Once the line holding "# States at the surface and inside: Pd(100)" is found in the listing below, write it out and each later line exactly, up to and including the one holding "A slab of 7".

-- Information given --
______

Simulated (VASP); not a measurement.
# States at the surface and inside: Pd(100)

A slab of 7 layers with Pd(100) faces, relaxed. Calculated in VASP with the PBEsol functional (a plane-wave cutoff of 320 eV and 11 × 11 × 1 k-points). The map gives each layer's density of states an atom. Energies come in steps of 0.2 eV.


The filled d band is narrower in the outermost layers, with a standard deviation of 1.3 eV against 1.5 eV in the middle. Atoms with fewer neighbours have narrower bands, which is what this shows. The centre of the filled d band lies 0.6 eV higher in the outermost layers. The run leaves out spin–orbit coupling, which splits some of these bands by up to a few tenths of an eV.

______

-- Task answer --
# States at the surface and inside: Pd(100)

A slab of 7 layers with Pd(100) faces, relaxed. Calculated in VASP with the PBEsol functional (a plane-wave cutoff of 320 eV and 11 × 11 × 1 k-points). The map gives each layer's density of states an atom. Energies come in steps of 0.2 eV.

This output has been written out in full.